### [EXTRACTED MATERIAL]
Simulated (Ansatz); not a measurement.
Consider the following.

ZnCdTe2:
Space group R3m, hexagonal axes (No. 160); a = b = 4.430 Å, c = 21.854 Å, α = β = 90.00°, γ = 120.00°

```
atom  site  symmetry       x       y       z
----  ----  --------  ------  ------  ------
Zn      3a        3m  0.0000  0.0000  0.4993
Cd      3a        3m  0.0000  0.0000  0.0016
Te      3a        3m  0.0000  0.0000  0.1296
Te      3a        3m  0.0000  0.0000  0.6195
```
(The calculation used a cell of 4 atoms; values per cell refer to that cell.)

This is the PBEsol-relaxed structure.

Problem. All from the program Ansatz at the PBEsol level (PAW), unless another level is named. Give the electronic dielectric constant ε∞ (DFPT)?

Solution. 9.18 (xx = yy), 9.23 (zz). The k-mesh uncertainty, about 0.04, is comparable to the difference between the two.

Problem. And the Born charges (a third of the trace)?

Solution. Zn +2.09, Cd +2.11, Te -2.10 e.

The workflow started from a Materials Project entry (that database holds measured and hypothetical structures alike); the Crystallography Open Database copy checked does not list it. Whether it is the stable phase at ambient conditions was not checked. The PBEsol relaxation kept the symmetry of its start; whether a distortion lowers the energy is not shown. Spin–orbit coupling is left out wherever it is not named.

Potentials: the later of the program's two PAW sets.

### [EXERCISE]
Please transcribe the data above without changes, from its first line to its "Solution. Zn +2.09, Cd +2.11, Te -2.10 e." line, and leave out anything past that.

### [EXERCISE SOLUTION]
Simulated (Ansatz); not a measurement.
Consider the following.

ZnCdTe2:
Space group R3m, hexagonal axes (No. 160); a = b = 4.430 Å, c = 21.854 Å, α = β = 90.00°, γ = 120.00°

```
atom  site  symmetry       x       y       z
----  ----  --------  ------  ------  ------
Zn      3a        3m  0.0000  0.0000  0.4993
Cd      3a        3m  0.0000  0.0000  0.0016
Te      3a        3m  0.0000  0.0000  0.1296
Te      3a        3m  0.0000  0.0000  0.6195
```
(The calculation used a cell of 4 atoms; values per cell refer to that cell.)

This is the PBEsol-relaxed structure.

Problem. All from the program Ansatz at the PBEsol level (PAW), unless another level is named. Give the electronic dielectric constant ε∞ (DFPT)?

Solution. 9.18 (xx = yy), 9.23 (zz). The k-mesh uncertainty, about 0.04, is comparable to the difference between the two.

Problem. And the Born charges (a third of the trace)?

Solution. Zn +2.09, Cd +2.11, Te -2.10 e.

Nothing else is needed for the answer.